(Requirement):
What you return should match the data below exactly, line for line.

(Dataset entries):
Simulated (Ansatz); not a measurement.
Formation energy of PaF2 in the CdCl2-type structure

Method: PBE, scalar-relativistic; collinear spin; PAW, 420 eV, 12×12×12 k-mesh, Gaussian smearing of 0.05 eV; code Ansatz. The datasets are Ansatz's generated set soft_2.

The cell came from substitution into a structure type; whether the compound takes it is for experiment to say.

(Reply):
Simulated (Ansatz); not a measurement.
Formation energy of PaF2 in the CdCl2-type structure

Method: PBE, scalar-relativistic; collinear spin; PAW, 420 eV, 12×12×12 k-mesh, Gaussian smearing of 0.05 eV; code Ansatz. The datasets are Ansatz's generated set soft_2.

The cell came from substitution into a structure type; whether the compound takes it is for experiment to say.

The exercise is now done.